Start of Supplied data

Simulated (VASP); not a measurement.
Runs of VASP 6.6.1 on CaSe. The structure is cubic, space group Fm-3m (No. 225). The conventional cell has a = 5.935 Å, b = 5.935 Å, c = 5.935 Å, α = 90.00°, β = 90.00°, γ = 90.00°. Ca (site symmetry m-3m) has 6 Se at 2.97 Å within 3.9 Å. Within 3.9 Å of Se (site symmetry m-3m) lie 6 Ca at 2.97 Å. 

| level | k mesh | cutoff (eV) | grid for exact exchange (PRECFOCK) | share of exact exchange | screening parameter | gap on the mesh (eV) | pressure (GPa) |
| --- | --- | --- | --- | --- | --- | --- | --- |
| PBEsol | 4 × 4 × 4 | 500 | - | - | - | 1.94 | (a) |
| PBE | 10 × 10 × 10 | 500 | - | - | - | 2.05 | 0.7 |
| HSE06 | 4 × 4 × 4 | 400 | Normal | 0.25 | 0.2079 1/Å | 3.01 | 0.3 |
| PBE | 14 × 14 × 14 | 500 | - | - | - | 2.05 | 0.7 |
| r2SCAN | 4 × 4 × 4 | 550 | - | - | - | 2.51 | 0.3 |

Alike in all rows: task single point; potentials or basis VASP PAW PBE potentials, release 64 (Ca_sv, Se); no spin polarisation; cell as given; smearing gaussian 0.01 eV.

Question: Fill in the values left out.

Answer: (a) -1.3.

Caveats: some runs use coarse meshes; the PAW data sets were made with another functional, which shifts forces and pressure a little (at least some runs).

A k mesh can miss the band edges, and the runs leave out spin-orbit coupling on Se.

End of Supplied data

> _Task item_: Although the records may continue, retype only the lines from the first one through the one containing "2.51 | 0.3 |", exactly as they appear.

> _Task answer_:
Simulated (VASP); not a measurement.
Runs of VASP 6.6.1 on CaSe. The structure is cubic, space group Fm-3m (No. 225). The conventional cell has a = 5.935 Å, b = 5.935 Å, c = 5.935 Å, α = 90.00°, β = 90.00°, γ = 90.00°. Ca (site symmetry m-3m) has 6 Se at 2.97 Å within 3.9 Å. Within 3.9 Å of Se (site symmetry m-3m) lie 6 Ca at 2.97 Å. 

| level | k mesh | cutoff (eV) | grid for exact exchange (PRECFOCK) | share of exact exchange | screening parameter | gap on the mesh (eV) | pressure (GPa) |
| --- | --- | --- | --- | --- | --- | --- | --- |
| PBEsol | 4 × 4 × 4 | 500 | - | - | - | 1.94 | (a) |
| PBE | 10 × 10 × 10 | 500 | - | - | - | 2.05 | 0.7 |
| HSE06 | 4 × 4 × 4 | 400 | Normal | 0.25 | 0.2079 1/Å | 3.01 | 0.3 |
| PBE | 14 × 14 × 14 | 500 | - | - | - | 2.05 | 0.7 |
| r2SCAN | 4 × 4 × 4 | 550 | - | - | - | 2.51 | 0.3 |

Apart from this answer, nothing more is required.